(Available data Opens)

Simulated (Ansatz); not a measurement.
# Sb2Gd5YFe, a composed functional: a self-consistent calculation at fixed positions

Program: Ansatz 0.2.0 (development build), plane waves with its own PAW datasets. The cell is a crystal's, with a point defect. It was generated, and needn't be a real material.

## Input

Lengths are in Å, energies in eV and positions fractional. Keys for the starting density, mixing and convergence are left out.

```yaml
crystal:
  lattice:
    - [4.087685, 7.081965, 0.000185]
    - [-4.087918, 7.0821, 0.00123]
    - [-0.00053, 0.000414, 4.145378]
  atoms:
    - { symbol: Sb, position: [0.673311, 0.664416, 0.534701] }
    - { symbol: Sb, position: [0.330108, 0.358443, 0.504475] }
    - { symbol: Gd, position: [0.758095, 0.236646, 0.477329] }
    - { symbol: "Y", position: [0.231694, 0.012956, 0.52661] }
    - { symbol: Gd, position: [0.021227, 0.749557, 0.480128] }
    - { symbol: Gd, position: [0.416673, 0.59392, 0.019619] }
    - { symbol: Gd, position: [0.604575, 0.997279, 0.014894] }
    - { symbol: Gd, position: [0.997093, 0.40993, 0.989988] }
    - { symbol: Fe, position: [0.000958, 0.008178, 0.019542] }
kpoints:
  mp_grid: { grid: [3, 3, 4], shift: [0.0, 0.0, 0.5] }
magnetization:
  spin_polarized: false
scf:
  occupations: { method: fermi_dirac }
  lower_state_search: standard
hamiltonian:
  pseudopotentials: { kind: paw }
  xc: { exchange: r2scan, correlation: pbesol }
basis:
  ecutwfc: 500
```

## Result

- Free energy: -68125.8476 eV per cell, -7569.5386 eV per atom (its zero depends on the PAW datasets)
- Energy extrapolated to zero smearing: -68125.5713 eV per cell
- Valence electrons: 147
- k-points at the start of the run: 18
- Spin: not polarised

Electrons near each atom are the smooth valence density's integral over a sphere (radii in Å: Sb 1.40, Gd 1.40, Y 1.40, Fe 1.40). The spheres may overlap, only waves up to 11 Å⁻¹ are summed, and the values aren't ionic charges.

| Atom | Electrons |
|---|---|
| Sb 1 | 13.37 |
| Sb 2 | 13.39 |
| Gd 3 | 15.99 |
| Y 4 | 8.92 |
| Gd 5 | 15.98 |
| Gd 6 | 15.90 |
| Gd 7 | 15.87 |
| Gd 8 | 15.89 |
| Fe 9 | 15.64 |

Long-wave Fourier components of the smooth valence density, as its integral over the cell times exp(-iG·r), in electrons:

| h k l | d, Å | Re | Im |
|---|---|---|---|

(Available data Closes)

- Task item: In the answer, the lines from the first line of the data above through the line containing "1 | 13.37 |" must appear exactly as written, with nothing else.

- Answer section:
Simulated (Ansatz); not a measurement.
# Sb2Gd5YFe, a composed functional: a self-consistent calculation at fixed positions

Program: Ansatz 0.2.0 (development build), plane waves with its own PAW datasets. The cell is a crystal's, with a point defect. It was generated, and needn't be a real material.

## Input

Lengths are in Å, energies in eV and positions fractional. Keys for the starting density, mixing and convergence are left out.

```yaml
crystal:
  lattice:
    - [4.087685, 7.081965, 0.000185]
    - [-4.087918, 7.0821, 0.00123]
    - [-0.00053, 0.000414, 4.145378]
  atoms:
    - { symbol: Sb, position: [0.673311, 0.664416, 0.534701] }
    - { symbol: Sb, position: [0.330108, 0.358443, 0.504475] }
    - { symbol: Gd, position: [0.758095, 0.236646, 0.477329] }
    - { symbol: "Y", position: [0.231694, 0.012956, 0.52661] }
    - { symbol: Gd, position: [0.021227, 0.749557, 0.480128] }
    - { symbol: Gd, position: [0.416673, 0.59392, 0.019619] }
    - { symbol: Gd, position: [0.604575, 0.997279, 0.014894] }
    - { symbol: Gd, position: [0.997093, 0.40993, 0.989988] }
    - { symbol: Fe, position: [0.000958, 0.008178, 0.019542] }
kpoints:
  mp_grid: { grid: [3, 3, 4], shift: [0.0, 0.0, 0.5] }
magnetization:
  spin_polarized: false
scf:
  occupations: { method: fermi_dirac }
  lower_state_search: standard
hamiltonian:
  pseudopotentials: { kind: paw }
  xc: { exchange: r2scan, correlation: pbesol }
basis:
  ecutwfc: 500
```

## Result

- Free energy: -68125.8476 eV per cell, -7569.5386 eV per atom (its zero depends on the PAW datasets)
- Energy extrapolated to zero smearing: -68125.5713 eV per cell
- Valence electrons: 147
- k-points at the start of the run: 18
- Spin: not polarised

Electrons near each atom are the smooth valence density's integral over a sphere (radii in Å: Sb 1.40, Gd 1.40, Y 1.40, Fe 1.40). The spheres may overlap, only waves up to 11 Å⁻¹ are summed, and the values aren't ionic charges.

| Atom | Electrons |
|---|---|
| Sb 1 | 13.37 |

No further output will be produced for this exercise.